- _Record set_:
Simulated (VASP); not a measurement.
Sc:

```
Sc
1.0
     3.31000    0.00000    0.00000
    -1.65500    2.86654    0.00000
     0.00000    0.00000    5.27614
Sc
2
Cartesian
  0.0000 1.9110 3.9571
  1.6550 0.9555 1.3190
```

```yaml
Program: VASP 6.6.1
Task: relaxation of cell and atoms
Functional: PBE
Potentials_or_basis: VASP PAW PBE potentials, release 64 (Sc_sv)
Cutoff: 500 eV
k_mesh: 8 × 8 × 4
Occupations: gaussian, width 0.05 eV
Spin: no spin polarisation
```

- _Activity_: Copy the listing word for word, leaving nothing out.

- _Exercise answer_:
Simulated (VASP); not a measurement.
Sc:

```
Sc
1.0
     3.31000    0.00000    0.00000
    -1.65500    2.86654    0.00000
     0.00000    0.00000    5.27614
Sc
2
Cartesian
  0.0000 1.9110 3.9571
  1.6550 0.9555 1.3190
```

```yaml
Program: VASP 6.6.1
Task: relaxation of cell and atoms
Functional: PBE
Potentials_or_basis: VASP PAW PBE potentials, release 64 (Sc_sv)
Cutoff: 500 eV
k_mesh: 8 × 8 × 4
Occupations: gaussian, width 0.05 eV
Spin: no spin polarisation
```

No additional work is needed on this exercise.